#####

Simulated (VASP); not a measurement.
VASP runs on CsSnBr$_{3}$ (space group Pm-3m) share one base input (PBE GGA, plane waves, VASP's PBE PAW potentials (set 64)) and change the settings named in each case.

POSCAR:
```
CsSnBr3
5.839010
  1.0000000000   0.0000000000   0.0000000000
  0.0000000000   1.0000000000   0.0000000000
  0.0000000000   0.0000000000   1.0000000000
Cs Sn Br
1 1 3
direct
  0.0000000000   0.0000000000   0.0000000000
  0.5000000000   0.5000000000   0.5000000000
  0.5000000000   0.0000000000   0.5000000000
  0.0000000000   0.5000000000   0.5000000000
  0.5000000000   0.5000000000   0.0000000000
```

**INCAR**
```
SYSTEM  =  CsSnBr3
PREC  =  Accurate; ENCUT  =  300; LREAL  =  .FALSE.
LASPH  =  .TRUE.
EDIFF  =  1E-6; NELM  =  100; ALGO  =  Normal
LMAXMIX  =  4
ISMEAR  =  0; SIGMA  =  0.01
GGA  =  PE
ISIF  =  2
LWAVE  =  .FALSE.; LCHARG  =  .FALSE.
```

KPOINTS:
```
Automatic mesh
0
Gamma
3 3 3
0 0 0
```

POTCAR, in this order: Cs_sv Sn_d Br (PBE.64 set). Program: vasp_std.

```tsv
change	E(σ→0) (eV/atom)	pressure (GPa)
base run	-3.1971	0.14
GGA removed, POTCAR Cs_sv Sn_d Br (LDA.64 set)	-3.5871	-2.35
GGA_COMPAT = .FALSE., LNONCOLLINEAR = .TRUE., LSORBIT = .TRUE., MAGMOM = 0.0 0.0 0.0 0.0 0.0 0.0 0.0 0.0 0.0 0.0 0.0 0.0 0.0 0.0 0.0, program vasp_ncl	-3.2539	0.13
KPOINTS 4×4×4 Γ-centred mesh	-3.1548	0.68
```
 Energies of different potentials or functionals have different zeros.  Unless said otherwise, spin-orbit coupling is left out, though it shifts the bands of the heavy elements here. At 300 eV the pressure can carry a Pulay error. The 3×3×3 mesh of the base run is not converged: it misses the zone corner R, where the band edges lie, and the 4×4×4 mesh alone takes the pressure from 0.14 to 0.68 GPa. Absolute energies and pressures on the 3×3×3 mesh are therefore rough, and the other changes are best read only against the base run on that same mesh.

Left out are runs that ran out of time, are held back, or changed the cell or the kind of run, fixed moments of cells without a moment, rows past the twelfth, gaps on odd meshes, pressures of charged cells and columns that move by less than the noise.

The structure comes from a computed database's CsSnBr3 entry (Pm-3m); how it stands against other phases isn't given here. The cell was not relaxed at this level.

#####

:: TASK ITEM ::
Repeat the entries above exactly, beginning at their first line and ending with the line that contains "Left out are", with nothing added.

:: ANSWER AREA ::
Simulated (VASP); not a measurement.
VASP runs on CsSnBr$_{3}$ (space group Pm-3m) share one base input (PBE GGA, plane waves, VASP's PBE PAW potentials (set 64)) and change the settings named in each case.

POSCAR:
```
CsSnBr3
5.839010
  1.0000000000   0.0000000000   0.0000000000
  0.0000000000   1.0000000000   0.0000000000
  0.0000000000   0.0000000000   1.0000000000
Cs Sn Br
1 1 3
direct
  0.0000000000   0.0000000000   0.0000000000
  0.5000000000   0.5000000000   0.5000000000
  0.5000000000   0.0000000000   0.5000000000
  0.0000000000   0.5000000000   0.5000000000
  0.5000000000   0.5000000000   0.0000000000
```

**INCAR**
```
SYSTEM  =  CsSnBr3
PREC  =  Accurate; ENCUT  =  300; LREAL  =  .FALSE.
LASPH  =  .TRUE.
EDIFF  =  1E-6; NELM  =  100; ALGO  =  Normal
LMAXMIX  =  4
ISMEAR  =  0; SIGMA  =  0.01
GGA  =  PE
ISIF  =  2
LWAVE  =  .FALSE.; LCHARG  =  .FALSE.
```

KPOINTS:
```
Automatic mesh
0
Gamma
3 3 3
0 0 0
```

POTCAR, in this order: Cs_sv Sn_d Br (PBE.64 set). Program: vasp_std.

```tsv
change	E(σ→0) (eV/atom)	pressure (GPa)
base run	-3.1971	0.14
GGA removed, POTCAR Cs_sv Sn_d Br (LDA.64 set)	-3.5871	-2.35
GGA_COMPAT = .FALSE., LNONCOLLINEAR = .TRUE., LSORBIT = .TRUE., MAGMOM = 0.0 0.0 0.0 0.0 0.0 0.0 0.0 0.0 0.0 0.0 0.0 0.0 0.0 0.0 0.0, program vasp_ncl	-3.2539	0.13
KPOINTS 4×4×4 Γ-centred mesh	-3.1548	0.68
```
 Energies of different potentials or functionals have different zeros.  Unless said otherwise, spin-orbit coupling is left out, though it shifts the bands of the heavy elements here. At 300 eV the pressure can carry a Pulay error. The 3×3×3 mesh of the base run is not converged: it misses the zone corner R, where the band edges lie, and the 4×4×4 mesh alone takes the pressure from 0.14 to 0.68 GPa. Absolute energies and pressures on the 3×3×3 mesh are therefore rough, and the other changes are best read only against the base run on that same mesh.

Left out are runs that ran out of time, are held back, or changed the cell or the kind of run, fixed moments of cells without a moment, rows past the twelfth, gaps on odd meshes, pressures of charged cells and columns that move by less than the noise.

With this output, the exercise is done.